Entries provided:
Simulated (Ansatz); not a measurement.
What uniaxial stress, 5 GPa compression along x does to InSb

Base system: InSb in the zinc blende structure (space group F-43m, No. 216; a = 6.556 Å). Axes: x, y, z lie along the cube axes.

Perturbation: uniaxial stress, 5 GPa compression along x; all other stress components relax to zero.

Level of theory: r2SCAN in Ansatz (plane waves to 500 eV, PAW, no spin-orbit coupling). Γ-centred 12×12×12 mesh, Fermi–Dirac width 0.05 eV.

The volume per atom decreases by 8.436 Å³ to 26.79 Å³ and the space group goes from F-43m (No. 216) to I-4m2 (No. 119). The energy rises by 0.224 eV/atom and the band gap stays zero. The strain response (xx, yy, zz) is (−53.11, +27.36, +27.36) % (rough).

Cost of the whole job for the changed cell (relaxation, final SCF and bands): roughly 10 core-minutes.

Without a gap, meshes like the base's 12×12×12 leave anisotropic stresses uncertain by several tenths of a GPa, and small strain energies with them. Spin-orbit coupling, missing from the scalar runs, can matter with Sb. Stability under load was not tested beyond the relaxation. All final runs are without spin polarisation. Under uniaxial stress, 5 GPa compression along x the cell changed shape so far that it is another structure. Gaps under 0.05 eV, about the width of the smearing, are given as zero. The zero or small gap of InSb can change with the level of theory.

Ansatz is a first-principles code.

Activity: Everything from the first line of the listing above through the line holding "Without a gap, meshes" must be retyped exactly; nothing else belongs in the reply.

Written solution:
Simulated (Ansatz); not a measurement.
What uniaxial stress, 5 GPa compression along x does to InSb

Base system: InSb in the zinc blende structure (space group F-43m, No. 216; a = 6.556 Å). Axes: x, y, z lie along the cube axes.

Perturbation: uniaxial stress, 5 GPa compression along x; all other stress components relax to zero.

Level of theory: r2SCAN in Ansatz (plane waves to 500 eV, PAW, no spin-orbit coupling). Γ-centred 12×12×12 mesh, Fermi–Dirac width 0.05 eV.

The volume per atom decreases by 8.436 Å³ to 26.79 Å³ and the space group goes from F-43m (No. 216) to I-4m2 (No. 119). The energy rises by 0.224 eV/atom and the band gap stays zero. The strain response (xx, yy, zz) is (−53.11, +27.36, +27.36) % (rough).

Cost of the whole job for the changed cell (relaxation, final SCF and bands): roughly 10 core-minutes.

Without a gap, meshes like the base's 12×12×12 leave anisotropic stresses uncertain by several tenths of a GPa, and small strain energies with them. Spin-orbit coupling, missing from the scalar runs, can matter with Sb. Stability under load was not tested beyond the relaxation. All final runs are without spin polarisation. Under uniaxial stress, 5 GPa compression along x the cell changed shape so far that it is another structure. Gaps under 0.05 eV, about the width of the smearing, are given as zero. The zero or small gap of InSb can change with the level of theory.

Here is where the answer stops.